- - - - -
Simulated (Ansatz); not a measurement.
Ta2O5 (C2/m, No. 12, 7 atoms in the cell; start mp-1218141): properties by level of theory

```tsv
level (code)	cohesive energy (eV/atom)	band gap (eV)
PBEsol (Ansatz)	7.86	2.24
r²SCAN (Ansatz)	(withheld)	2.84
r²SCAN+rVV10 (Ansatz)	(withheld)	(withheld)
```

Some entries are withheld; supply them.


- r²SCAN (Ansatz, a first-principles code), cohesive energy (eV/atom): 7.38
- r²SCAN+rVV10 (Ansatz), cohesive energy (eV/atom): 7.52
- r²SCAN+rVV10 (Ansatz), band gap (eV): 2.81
- - - - -

**Exercise:**
Precisely reproduce the lines of the entries, beginning at the first and ending at the one containing "- r²SCAN+rVV10 (Ansatz), cohesive". Add nothing.

**Worked solution:**
Simulated (Ansatz); not a measurement.
Ta2O5 (C2/m, No. 12, 7 atoms in the cell; start mp-1218141): properties by level of theory

```tsv
level (code)	cohesive energy (eV/atom)	band gap (eV)
PBEsol (Ansatz)	7.86	2.24
r²SCAN (Ansatz)	(withheld)	2.84
r²SCAN+rVV10 (Ansatz)	(withheld)	(withheld)
```

Some entries are withheld; supply them.


- r²SCAN (Ansatz, a first-principles code), cohesive energy (eV/atom): 7.38
- r²SCAN+rVV10 (Ansatz), cohesive energy (eV/atom): 7.52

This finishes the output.